(Data excerpts)
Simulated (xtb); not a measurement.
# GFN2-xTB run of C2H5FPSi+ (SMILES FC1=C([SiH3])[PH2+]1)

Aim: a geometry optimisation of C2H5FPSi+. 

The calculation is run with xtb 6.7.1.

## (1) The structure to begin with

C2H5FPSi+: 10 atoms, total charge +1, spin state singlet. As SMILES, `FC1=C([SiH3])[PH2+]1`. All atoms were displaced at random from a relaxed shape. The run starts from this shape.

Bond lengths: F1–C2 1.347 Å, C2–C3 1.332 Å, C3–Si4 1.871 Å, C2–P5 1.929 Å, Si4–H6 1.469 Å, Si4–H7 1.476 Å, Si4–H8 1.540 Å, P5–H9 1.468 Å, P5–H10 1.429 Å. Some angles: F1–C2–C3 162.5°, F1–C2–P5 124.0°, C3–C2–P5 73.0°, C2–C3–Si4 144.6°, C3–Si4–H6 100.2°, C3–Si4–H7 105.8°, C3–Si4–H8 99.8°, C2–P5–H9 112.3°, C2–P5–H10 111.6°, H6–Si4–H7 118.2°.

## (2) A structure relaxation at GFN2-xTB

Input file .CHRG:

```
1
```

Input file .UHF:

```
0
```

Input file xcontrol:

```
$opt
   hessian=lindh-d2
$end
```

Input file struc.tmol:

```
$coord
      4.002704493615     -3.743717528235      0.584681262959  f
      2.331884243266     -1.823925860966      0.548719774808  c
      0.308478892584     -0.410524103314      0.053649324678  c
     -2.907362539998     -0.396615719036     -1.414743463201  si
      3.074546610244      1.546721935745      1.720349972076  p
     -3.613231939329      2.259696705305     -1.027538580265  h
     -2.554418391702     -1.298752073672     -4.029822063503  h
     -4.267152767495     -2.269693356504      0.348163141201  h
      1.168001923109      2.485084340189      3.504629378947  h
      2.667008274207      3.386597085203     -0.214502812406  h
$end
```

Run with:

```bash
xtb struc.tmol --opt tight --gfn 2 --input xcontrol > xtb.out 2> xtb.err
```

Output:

(Task item)
Your task is to restate, word for word, the lines from the beginning of the records to the line with "## (1) The structure to begin with", inclusive.

(Written answer)
Simulated (xtb); not a measurement.
# GFN2-xTB run of C2H5FPSi+ (SMILES FC1=C([SiH3])[PH2+]1)

Aim: a geometry optimisation of C2H5FPSi+. 

The calculation is run with xtb 6.7.1.

## (1) The structure to begin with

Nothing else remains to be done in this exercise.